- _Work item_:
What you give back must match the data below character for character.

Segment Start: Listed entries

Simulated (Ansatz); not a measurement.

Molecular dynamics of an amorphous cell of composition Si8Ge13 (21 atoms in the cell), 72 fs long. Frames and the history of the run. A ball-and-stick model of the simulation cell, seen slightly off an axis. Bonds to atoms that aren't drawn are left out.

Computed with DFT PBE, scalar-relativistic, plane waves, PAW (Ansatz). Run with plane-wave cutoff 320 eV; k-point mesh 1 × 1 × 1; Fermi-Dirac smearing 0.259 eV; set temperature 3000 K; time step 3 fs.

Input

Segment End: Listed entries

- _Exercise result_:
Simulated (Ansatz); not a measurement.

Molecular dynamics of an amorphous cell of composition Si8Ge13 (21 atoms in the cell), 72 fs long. Frames and the history of the run. A ball-and-stick model of the simulation cell, seen slightly off an axis. Bonds to atoms that aren't drawn are left out.

Computed with DFT PBE, scalar-relativistic, plane waves, PAW (Ansatz). Run with plane-wave cutoff 320 eV; k-point mesh 1 × 1 × 1; Fermi-Dirac smearing 0.259 eV; set temperature 3000 K; time step 3 fs.

Input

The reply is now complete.